**Records supplied:**
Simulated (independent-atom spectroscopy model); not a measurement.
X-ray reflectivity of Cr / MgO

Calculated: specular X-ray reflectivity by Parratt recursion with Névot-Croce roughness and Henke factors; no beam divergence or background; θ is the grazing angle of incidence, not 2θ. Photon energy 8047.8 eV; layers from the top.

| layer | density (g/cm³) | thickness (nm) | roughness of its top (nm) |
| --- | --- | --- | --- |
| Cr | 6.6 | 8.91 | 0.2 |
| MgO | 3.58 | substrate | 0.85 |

**Work item:**
Copy the full listing verbatim.

**Worked solution:**
Simulated (independent-atom spectroscopy model); not a measurement.
X-ray reflectivity of Cr / MgO

Calculated: specular X-ray reflectivity by Parratt recursion with Névot-Croce roughness and Henke factors; no beam divergence or background; θ is the grazing angle of incidence, not 2θ. Photon energy 8047.8 eV; layers from the top.

| layer | density (g/cm³) | thickness (nm) | roughness of its top (nm) |
| --- | --- | --- | --- |
| Cr | 6.6 | 8.91 | 0.2 |
| MgO | 3.58 | substrate | 0.85 |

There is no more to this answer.